ACTION ITEM:
Only the lines from the beginning of the data below through the line that contains "Q: By how many" should be repeated, exactly as written.

[RECORDED INFORMATION — start]

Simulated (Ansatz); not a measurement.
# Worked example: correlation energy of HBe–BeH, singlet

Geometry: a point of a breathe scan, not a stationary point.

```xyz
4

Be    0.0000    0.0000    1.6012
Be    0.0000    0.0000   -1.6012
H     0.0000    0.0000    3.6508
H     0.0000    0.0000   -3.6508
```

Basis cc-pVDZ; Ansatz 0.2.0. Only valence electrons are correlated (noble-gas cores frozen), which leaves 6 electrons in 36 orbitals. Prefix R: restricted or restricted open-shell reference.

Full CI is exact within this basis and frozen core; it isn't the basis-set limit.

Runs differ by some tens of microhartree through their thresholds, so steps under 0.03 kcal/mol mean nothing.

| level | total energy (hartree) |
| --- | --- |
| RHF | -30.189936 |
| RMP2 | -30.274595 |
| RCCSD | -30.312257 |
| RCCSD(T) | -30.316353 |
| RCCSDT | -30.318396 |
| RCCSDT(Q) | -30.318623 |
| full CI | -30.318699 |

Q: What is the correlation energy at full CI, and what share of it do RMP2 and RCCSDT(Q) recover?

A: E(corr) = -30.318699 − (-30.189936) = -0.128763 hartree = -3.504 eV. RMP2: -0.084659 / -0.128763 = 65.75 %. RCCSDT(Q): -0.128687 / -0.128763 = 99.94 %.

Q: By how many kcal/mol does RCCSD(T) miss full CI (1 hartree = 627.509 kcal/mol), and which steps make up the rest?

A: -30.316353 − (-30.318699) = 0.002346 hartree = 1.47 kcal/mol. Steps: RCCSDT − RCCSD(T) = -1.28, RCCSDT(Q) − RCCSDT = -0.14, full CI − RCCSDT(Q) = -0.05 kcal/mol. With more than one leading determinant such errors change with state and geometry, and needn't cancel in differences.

[RECORDED INFORMATION — finish]

WRITTEN RESPONSE:
Simulated (Ansatz); not a measurement.
# Worked example: correlation energy of HBe–BeH, singlet

Geometry: a point of a breathe scan, not a stationary point.

```xyz
4

Be    0.0000    0.0000    1.6012
Be    0.0000    0.0000   -1.6012
H     0.0000    0.0000    3.6508
H     0.0000    0.0000   -3.6508
```

Basis cc-pVDZ; Ansatz 0.2.0. Only valence electrons are correlated (noble-gas cores frozen), which leaves 6 electrons in 36 orbitals. Prefix R: restricted or restricted open-shell reference.

Full CI is exact within this basis and frozen core; it isn't the basis-set limit.

Runs differ by some tens of microhartree through their thresholds, so steps under 0.03 kcal/mol mean nothing.

| level | total energy (hartree) |
| --- | --- |
| RHF | -30.189936 |
| RMP2 | -30.274595 |
| RCCSD | -30.312257 |
| RCCSD(T) | -30.316353 |
| RCCSDT | -30.318396 |
| RCCSDT(Q) | -30.318623 |
| full CI | -30.318699 |

Q: What is the correlation energy at full CI, and what share of it do RMP2 and RCCSDT(Q) recover?

A: E(corr) = -30.318699 − (-30.189936) = -0.128763 hartree = -3.504 eV. RMP2: -0.084659 / -0.128763 = 65.75 %. RCCSDT(Q): -0.128687 / -0.128763 = 99.94 %.

Q: By how many kcal/mol does RCCSD(T) miss full CI (1 hartree = 627.509 kcal/mol), and which steps make up the rest?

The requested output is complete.